● WORK ORDER
Set down a word-for-word copy of the data below, limited to the lines from the first through the line with "Question: What is".

──────────

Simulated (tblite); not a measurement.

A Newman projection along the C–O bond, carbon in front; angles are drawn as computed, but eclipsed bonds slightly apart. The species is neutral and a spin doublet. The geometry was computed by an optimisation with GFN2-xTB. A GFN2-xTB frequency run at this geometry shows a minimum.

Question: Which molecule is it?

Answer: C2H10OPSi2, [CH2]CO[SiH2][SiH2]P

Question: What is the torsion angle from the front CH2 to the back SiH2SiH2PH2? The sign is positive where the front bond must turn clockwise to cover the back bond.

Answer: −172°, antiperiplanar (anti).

──────────

● ANSWER SECTION
Simulated (tblite); not a measurement.

A Newman projection along the C–O bond, carbon in front; angles are drawn as computed, but eclipsed bonds slightly apart. The species is neutral and a spin doublet. The geometry was computed by an optimisation with GFN2-xTB. A GFN2-xTB frequency run at this geometry shows a minimum.

Question: Which molecule is it?

Answer: C2H10OPSi2, [CH2]CO[SiH2][SiH2]P

Question: What is the torsion angle from the front CH2 to the back SiH2SiH2PH2? The sign is positive where the front bond must turn clockwise to cover the back bond.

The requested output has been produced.